-- INFORMATION SHOWN --
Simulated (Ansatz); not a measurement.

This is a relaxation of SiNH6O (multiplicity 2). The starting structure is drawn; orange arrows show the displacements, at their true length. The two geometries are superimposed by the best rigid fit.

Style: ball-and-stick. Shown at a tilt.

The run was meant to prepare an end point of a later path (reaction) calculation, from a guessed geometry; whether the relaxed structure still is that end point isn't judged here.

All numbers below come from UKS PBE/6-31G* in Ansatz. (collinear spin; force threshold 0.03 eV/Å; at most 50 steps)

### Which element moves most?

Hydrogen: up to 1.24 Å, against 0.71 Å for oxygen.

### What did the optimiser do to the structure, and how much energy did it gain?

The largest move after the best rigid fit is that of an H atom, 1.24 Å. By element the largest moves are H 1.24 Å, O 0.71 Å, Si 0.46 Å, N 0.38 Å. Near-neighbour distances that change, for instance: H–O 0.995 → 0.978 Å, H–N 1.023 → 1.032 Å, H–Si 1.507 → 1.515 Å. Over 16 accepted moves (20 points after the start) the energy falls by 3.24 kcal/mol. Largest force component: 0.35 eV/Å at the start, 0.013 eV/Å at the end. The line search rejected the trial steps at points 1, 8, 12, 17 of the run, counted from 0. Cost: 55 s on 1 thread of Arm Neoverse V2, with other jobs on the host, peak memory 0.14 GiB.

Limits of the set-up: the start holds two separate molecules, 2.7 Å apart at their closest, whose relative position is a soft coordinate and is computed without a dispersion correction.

-- EXERCISE --
Please return the lines above that run from the line containing "All numbers below" to the line containing "The largest move after", inclusive, exactly and with no other lines.

-- EXERCISE RESULT --
All numbers below come from UKS PBE/6-31G* in Ansatz. (collinear spin; force threshold 0.03 eV/Å; at most 50 steps)

### Which element moves most?

Hydrogen: up to 1.24 Å, against 0.71 Å for oxygen.

### What did the optimiser do to the structure, and how much energy did it gain?

The largest move after the best rigid fit is that of an H atom, 1.24 Å. By element the largest moves are H 1.24 Å, O 0.71 Å, Si 0.46 Å, N 0.38 Å. Near-neighbour distances that change, for instance: H–O 0.995 → 0.978 Å, H–N 1.023 → 1.032 Å, H–Si 1.507 → 1.515 Å. Over 16 accepted moves (20 points after the start) the energy falls by 3.24 kcal/mol. Largest force component: 0.35 eV/Å at the start, 0.013 eV/Å at the end. The line search rejected the trial steps at points 1, 8, 12, 17 of the run, counted from 0. Cost: 55 s on 1 thread of Arm Neoverse V2, with other jobs on the host, peak memory 0.14 GiB.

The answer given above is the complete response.